◆ **Provided data**

----------------------------------------

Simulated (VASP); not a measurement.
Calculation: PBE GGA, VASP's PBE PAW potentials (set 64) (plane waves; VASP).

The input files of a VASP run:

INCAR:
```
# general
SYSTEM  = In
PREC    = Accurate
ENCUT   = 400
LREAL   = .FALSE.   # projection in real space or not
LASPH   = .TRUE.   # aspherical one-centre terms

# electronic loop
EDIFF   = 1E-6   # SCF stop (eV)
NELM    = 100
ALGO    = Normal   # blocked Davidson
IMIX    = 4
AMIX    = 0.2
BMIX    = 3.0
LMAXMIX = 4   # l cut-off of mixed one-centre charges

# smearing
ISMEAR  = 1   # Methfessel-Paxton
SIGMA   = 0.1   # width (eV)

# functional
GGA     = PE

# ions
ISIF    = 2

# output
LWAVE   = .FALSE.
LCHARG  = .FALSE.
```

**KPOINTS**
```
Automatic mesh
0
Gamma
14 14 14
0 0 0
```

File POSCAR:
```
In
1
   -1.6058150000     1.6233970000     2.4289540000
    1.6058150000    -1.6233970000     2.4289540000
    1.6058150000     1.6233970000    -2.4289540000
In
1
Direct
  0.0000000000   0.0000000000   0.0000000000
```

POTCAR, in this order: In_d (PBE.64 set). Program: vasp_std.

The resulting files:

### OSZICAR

----------------------------------------

◆ **Action item**
The entries above must be transcribed word for word.

◆ **Solution**
Simulated (VASP); not a measurement.
Calculation: PBE GGA, VASP's PBE PAW potentials (set 64) (plane waves; VASP).

The input files of a VASP run:

INCAR:
```
# general
SYSTEM  = In
PREC    = Accurate
ENCUT   = 400
LREAL   = .FALSE.   # projection in real space or not
LASPH   = .TRUE.   # aspherical one-centre terms

# electronic loop
EDIFF   = 1E-6   # SCF stop (eV)
NELM    = 100
ALGO    = Normal   # blocked Davidson
IMIX    = 4
AMIX    = 0.2
BMIX    = 3.0
LMAXMIX = 4   # l cut-off of mixed one-centre charges

# smearing
ISMEAR  = 1   # Methfessel-Paxton
SIGMA   = 0.1   # width (eV)

# functional
GGA     = PE

# ions
ISIF    = 2

# output
LWAVE   = .FALSE.
LCHARG  = .FALSE.
```

**KPOINTS**
```
Automatic mesh
0
Gamma
14 14 14
0 0 0
```

File POSCAR:
```
In
1
   -1.6058150000     1.6233970000     2.4289540000
    1.6058150000    -1.6233970000     2.4289540000
    1.6058150000     1.6233970000    -2.4289540000
In
1
Direct
  0.0000000000   0.0000000000   0.0000000000
```

POTCAR, in this order: In_d (PBE.64 set). Program: vasp_std.

The resulting files:

### OSZICAR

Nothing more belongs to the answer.